· · · ·

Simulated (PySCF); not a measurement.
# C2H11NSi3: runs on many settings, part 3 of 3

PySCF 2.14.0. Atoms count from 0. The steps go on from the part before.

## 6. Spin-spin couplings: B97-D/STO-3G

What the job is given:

· · · ·

▸ REQUIREMENT:
Beginning at the first line above, repeat exactly until the line containing "## 6. Spin-spin couplings: B97-D/STO-3G", which is included.

▸ ANSWER BOX:
Simulated (PySCF); not a measurement.
# C2H11NSi3: runs on many settings, part 3 of 3

PySCF 2.14.0. Atoms count from 0. The steps go on from the part before.

## 6. Spin-spin couplings: B97-D/STO-3G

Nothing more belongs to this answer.